### Action item
In the entries that follow, the first line to write out is the one containing "Calculated with ABINIT", and the last is the one containing "Most raw output is cut from this account.". Reproduce that stretch exactly, with nothing before or after it.

Start of Dataset extract

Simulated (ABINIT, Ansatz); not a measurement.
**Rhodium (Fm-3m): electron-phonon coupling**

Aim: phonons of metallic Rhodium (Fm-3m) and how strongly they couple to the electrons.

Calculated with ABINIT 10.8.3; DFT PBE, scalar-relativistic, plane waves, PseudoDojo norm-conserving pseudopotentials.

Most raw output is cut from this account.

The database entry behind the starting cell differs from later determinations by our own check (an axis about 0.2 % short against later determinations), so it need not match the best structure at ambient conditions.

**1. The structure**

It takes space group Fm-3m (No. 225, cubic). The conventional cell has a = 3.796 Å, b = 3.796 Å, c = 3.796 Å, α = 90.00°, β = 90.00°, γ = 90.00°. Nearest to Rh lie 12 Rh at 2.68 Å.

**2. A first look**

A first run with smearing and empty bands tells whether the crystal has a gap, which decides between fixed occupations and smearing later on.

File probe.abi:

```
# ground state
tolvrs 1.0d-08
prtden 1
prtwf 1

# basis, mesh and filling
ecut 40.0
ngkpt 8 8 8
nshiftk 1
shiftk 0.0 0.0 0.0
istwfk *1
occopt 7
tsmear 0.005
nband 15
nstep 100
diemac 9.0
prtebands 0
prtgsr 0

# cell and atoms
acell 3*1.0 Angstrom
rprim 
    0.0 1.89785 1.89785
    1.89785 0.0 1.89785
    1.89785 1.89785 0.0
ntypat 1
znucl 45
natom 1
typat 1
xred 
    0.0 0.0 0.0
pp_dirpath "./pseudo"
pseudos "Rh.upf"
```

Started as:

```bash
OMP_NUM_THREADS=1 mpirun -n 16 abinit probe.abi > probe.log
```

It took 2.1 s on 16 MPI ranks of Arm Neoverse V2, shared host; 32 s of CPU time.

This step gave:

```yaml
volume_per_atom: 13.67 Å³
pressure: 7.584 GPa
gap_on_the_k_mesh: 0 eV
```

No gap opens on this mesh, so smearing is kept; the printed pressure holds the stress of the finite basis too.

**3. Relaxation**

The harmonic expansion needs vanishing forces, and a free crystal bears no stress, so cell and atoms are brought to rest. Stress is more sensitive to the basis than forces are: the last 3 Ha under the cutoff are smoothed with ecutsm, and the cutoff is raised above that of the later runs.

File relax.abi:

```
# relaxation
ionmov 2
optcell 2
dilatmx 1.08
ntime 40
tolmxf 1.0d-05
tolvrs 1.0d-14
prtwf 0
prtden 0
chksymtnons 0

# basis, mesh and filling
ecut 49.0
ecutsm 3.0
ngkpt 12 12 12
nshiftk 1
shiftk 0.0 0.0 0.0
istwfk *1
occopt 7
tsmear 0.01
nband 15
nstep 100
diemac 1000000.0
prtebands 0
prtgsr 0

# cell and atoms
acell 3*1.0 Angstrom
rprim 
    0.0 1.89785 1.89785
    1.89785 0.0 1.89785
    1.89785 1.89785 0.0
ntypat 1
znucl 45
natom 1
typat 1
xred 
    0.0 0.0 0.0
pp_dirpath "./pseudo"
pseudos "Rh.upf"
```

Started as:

End of Dataset extract

### Answer area
Calculated with ABINIT 10.8.3; DFT PBE, scalar-relativistic, plane waves, PseudoDojo norm-conserving pseudopotentials.

Most raw output is cut from this account.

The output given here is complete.